### Activity
Please reproduce the entries below exactly, starting at the first line and ending with the line that holds "Input and output".

### Available data
++++++

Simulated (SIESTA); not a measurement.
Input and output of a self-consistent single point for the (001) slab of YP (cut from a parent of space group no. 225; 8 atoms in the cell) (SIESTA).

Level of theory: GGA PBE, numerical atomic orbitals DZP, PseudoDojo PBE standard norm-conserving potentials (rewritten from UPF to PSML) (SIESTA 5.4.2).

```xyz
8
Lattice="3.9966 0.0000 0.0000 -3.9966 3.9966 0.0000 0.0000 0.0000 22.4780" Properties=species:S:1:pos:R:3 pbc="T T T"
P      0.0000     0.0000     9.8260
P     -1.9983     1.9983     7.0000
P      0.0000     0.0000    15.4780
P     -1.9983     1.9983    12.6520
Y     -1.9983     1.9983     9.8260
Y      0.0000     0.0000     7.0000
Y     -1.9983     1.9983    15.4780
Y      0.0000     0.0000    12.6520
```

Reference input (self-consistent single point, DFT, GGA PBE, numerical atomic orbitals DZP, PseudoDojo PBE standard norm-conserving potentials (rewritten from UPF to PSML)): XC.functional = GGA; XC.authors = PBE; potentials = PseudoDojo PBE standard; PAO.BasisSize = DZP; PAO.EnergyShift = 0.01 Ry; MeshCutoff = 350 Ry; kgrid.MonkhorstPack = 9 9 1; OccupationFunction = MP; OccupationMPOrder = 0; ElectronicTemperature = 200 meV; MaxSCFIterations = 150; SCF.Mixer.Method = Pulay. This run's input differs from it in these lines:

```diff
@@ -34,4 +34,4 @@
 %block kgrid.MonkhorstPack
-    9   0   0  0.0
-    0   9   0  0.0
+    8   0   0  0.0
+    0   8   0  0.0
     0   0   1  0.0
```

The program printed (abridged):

++++++

### Exercise response
Simulated (SIESTA); not a measurement.
Input and output of a self-consistent single point for the (001) slab of YP (cut from a parent of space group no. 225; 8 atoms in the cell) (SIESTA).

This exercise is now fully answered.